• _Assigned task_: Could you set down exactly the lines in the records below between the line holding "Level of theory: RKS" and the line holding "one is relaxed?", inclusive?

-------- Data

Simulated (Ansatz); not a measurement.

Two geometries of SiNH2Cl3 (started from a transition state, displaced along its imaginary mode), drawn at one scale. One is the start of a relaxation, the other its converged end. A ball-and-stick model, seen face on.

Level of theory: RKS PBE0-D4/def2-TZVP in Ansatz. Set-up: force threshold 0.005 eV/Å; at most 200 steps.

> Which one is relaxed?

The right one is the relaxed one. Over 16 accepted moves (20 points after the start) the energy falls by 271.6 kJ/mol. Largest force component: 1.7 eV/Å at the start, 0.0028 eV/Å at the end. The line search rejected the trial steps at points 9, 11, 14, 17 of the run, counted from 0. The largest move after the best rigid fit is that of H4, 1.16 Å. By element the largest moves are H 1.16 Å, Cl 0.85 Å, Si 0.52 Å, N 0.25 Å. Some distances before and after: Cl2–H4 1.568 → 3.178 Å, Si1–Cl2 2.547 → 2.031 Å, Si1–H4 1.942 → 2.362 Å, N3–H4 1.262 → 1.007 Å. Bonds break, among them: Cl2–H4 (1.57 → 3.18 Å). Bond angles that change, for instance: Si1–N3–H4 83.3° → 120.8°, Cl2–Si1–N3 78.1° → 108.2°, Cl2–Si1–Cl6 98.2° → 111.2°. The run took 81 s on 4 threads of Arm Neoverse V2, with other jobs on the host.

----------------

• _Written response_:
Level of theory: RKS PBE0-D4/def2-TZVP in Ansatz. Set-up: force threshold 0.005 eV/Å; at most 200 steps.

> Which one is relaxed?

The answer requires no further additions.